◆ WORK ORDER ◆
What you need to produce from the material below is an exact transcription of the lines from the one with "Gaps of Ga₂O₃, space" through the one with "How does the", both included, and no other line.

*** INFORMATION PROVIDED ***

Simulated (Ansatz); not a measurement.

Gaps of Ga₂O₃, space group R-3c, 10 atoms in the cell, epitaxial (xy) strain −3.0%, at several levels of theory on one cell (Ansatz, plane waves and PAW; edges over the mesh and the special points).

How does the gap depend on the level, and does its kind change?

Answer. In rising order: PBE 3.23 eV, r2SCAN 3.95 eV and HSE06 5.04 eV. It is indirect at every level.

***

◆ SOLUTION ◆
Gaps of Ga₂O₃, space group R-3c, 10 atoms in the cell, epitaxial (xy) strain −3.0%, at several levels of theory on one cell (Ansatz, plane waves and PAW; edges over the mesh and the special points).

How does the gap depend on the level, and does its kind change?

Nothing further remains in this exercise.